ASSIGNED TASK
Your output should be the lines of the entries below, exactly, from the first one through the line that holds "Symmetry: Pm-3m, No.".

╭─ DATA EXCERPTS

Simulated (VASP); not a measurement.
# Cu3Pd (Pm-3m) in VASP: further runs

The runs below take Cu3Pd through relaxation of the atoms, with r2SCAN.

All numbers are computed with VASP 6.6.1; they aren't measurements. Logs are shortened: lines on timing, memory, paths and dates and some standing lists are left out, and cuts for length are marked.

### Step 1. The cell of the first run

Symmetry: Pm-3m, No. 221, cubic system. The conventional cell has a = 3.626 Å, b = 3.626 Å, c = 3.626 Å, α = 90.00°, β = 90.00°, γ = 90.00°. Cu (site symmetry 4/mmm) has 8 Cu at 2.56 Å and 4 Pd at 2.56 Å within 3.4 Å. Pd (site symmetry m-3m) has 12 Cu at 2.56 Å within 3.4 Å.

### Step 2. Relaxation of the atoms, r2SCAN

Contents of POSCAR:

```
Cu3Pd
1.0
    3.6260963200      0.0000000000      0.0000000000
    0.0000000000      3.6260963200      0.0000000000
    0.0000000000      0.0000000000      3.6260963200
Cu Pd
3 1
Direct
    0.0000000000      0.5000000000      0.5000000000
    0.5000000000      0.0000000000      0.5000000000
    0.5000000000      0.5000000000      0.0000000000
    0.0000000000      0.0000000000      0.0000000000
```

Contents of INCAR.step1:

╰─

EXPECTED ANSWER
Simulated (VASP); not a measurement.
# Cu3Pd (Pm-3m) in VASP: further runs

The runs below take Cu3Pd through relaxation of the atoms, with r2SCAN.

All numbers are computed with VASP 6.6.1; they aren't measurements. Logs are shortened: lines on timing, memory, paths and dates and some standing lists are left out, and cuts for length are marked.

### Step 1. The cell of the first run

Symmetry: Pm-3m, No. 221, cubic system. The conventional cell has a = 3.626 Å, b = 3.626 Å, c = 3.626 Å, α = 90.00°, β = 90.00°, γ = 90.00°. Cu (site symmetry 4/mmm) has 8 Cu at 2.56 Å and 4 Pd at 2.56 Å within 3.4 Å. Pd (site symmetry m-3m) has 12 Cu at 2.56 Å within 3.4 Å.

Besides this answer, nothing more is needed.